* _WORK REQUEST_: Your answer should be an exact copy of the lines from the start of the entries to the line containing "Charge +1, spin multiplicity 1.", both included.

* _INFORMATION GIVEN_:
━━━━━━
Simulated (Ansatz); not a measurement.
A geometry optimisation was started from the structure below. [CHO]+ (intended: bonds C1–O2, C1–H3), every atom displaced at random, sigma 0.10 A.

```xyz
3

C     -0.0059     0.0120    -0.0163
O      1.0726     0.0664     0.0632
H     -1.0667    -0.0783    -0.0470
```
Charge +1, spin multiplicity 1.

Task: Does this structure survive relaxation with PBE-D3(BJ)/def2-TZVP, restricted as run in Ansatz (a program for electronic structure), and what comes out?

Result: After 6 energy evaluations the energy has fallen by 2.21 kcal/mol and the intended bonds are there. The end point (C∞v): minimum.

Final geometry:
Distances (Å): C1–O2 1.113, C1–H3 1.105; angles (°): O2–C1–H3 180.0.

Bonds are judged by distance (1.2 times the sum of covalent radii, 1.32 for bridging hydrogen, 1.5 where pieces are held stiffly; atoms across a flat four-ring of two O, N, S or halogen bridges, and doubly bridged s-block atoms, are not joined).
━━━━━━

* _ANSWER BOX_:
Simulated (Ansatz); not a measurement.
A geometry optimisation was started from the structure below. [CHO]+ (intended: bonds C1–O2, C1–H3), every atom displaced at random, sigma 0.10 A.

```xyz
3

C     -0.0059     0.0120    -0.0163
O      1.0726     0.0664     0.0632
H     -1.0667    -0.0783    -0.0470
```
Charge +1, spin multiplicity 1.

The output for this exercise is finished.